-- Listed entries --
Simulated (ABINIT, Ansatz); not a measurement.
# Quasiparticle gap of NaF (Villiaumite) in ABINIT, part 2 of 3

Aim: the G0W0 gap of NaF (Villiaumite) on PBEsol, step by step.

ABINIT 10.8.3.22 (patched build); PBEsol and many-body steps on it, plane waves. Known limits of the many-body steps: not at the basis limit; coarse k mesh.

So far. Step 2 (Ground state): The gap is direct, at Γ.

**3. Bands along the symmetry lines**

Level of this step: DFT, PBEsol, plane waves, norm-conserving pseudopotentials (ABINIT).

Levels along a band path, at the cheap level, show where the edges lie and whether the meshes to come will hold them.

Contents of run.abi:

-- Task item --
Copy out all of the records verbatim.

-- Task result --
Simulated (ABINIT, Ansatz); not a measurement.
# Quasiparticle gap of NaF (Villiaumite) in ABINIT, part 2 of 3

Aim: the G0W0 gap of NaF (Villiaumite) on PBEsol, step by step.

ABINIT 10.8.3.22 (patched build); PBEsol and many-body steps on it, plane waves. Known limits of the many-body steps: not at the basis limit; coarse k mesh.

So far. Step 2 (Ground state): The gap is direct, at Γ.

**3. Bands along the symmetry lines**

Level of this step: DFT, PBEsol, plane waves, norm-conserving pseudopotentials (ABINIT).

Levels along a band path, at the cheap level, show where the edges lie and whether the meshes to come will hold them.

Contents of run.abi:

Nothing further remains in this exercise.